**Study material:**
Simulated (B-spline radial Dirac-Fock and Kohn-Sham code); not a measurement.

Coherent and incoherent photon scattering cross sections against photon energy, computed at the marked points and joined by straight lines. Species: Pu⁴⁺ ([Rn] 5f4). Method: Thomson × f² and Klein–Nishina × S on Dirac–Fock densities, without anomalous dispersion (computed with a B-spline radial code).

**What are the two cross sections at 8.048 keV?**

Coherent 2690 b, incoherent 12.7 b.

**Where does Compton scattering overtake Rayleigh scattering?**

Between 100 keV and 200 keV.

**Assignment:** When you come to the line containing "overtake Rayleigh scattering?**", give it and stop; before that, repeat each line of the material exactly from the first one.

**Exercise solution:**
Simulated (B-spline radial Dirac-Fock and Kohn-Sham code); not a measurement.

Coherent and incoherent photon scattering cross sections against photon energy, computed at the marked points and joined by straight lines. Species: Pu⁴⁺ ([Rn] 5f4). Method: Thomson × f² and Klein–Nishina × S on Dirac–Fock densities, without anomalous dispersion (computed with a B-spline radial code).

**What are the two cross sections at 8.048 keV?**

Coherent 2690 b, incoherent 12.7 b.

**Where does Compton scattering overtake Rayleigh scattering?**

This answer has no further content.